*** Begin section ***
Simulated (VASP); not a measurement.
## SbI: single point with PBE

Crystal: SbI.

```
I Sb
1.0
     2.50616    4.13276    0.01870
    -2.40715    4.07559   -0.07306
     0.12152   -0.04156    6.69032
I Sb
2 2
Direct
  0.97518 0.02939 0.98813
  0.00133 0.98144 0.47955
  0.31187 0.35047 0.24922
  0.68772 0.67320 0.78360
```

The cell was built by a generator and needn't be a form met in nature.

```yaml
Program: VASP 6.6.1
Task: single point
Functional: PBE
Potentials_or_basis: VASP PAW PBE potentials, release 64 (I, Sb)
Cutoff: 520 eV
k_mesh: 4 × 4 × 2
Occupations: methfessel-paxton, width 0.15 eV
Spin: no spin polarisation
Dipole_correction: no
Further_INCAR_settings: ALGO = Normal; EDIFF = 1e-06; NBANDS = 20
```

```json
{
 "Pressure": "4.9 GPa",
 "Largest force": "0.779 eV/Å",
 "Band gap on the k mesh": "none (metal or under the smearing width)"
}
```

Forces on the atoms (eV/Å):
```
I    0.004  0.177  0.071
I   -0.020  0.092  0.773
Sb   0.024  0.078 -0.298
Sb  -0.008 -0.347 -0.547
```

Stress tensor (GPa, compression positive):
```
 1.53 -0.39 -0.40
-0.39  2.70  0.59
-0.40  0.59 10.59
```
*** End section ***

Work request: Begin with the first line of the records and reproduce each line as is, ending with the line that holds "The cell was".

Written answer:
Simulated (VASP); not a measurement.
## SbI: single point with PBE

Crystal: SbI.

```
I Sb
1.0
     2.50616    4.13276    0.01870
    -2.40715    4.07559   -0.07306
     0.12152   -0.04156    6.69032
I Sb
2 2
Direct
  0.97518 0.02939 0.98813
  0.00133 0.98144 0.47955
  0.31187 0.35047 0.24922
  0.68772 0.67320 0.78360
```

The cell was built by a generator and needn't be a form met in nature.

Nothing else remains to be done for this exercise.